Assigned task: Lines after the one containing "Lutetium (Lu, Z" are to be omitted; print exactly each line from the start of the records up to and including it.

Data:
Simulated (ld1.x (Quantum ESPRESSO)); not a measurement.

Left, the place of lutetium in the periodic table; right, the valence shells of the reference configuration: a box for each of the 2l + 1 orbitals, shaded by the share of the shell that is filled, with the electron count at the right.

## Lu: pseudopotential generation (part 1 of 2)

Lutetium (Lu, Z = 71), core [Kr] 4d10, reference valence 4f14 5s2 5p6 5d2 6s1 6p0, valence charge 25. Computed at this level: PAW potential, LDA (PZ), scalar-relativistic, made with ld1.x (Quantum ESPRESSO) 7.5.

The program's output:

Written response:
Simulated (ld1.x (Quantum ESPRESSO)); not a measurement.

Left, the place of lutetium in the periodic table; right, the valence shells of the reference configuration: a box for each of the 2l + 1 orbitals, shaded by the share of the shell that is filled, with the electron count at the right.

## Lu: pseudopotential generation (part 1 of 2)

Lutetium (Lu, Z = 71), core [Kr] 4d10, reference valence 4f14 5s2 5p6 5d2 6s1 6p0, valence charge 25. Computed at this level: PAW potential, LDA (PZ), scalar-relativistic, made with ld1.x (Quantum ESPRESSO) 7.5.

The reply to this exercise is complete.